Could you write out the listing below again, exactly?

[Opening PROVIDED RECORDS section]

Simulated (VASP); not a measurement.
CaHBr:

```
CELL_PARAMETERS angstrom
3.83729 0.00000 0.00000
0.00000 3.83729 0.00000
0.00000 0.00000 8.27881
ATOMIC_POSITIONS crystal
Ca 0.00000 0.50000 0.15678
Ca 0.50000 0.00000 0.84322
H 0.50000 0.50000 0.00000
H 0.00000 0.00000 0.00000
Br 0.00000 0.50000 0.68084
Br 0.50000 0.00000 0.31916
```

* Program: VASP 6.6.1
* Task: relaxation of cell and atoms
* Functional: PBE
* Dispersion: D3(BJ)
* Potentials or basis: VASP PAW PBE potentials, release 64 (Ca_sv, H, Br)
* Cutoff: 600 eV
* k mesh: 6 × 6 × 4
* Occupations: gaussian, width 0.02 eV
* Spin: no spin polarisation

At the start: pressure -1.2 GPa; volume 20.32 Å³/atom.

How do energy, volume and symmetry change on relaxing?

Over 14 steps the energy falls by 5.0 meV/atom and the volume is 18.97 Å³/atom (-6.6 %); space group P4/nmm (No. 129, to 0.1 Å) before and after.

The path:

[Closing PROVIDED RECORDS section]

§ **ANSWER AREA**
Simulated (VASP); not a measurement.
CaHBr:

```
CELL_PARAMETERS angstrom
3.83729 0.00000 0.00000
0.00000 3.83729 0.00000
0.00000 0.00000 8.27881
ATOMIC_POSITIONS crystal
Ca 0.00000 0.50000 0.15678
Ca 0.50000 0.00000 0.84322
H 0.50000 0.50000 0.00000
H 0.00000 0.00000 0.00000
Br 0.00000 0.50000 0.68084
Br 0.50000 0.00000 0.31916
```

* Program: VASP 6.6.1
* Task: relaxation of cell and atoms
* Functional: PBE
* Dispersion: D3(BJ)
* Potentials or basis: VASP PAW PBE potentials, release 64 (Ca_sv, H, Br)
* Cutoff: 600 eV
* k mesh: 6 × 6 × 4
* Occupations: gaussian, width 0.02 eV
* Spin: no spin polarisation

At the start: pressure -1.2 GPa; volume 20.32 Å³/atom.

How do energy, volume and symmetry change on relaxing?

Over 14 steps the energy falls by 5.0 meV/atom and the volume is 18.97 Å³/atom (-6.6 %); space group P4/nmm (No. 129, to 0.1 Å) before and after.

The path:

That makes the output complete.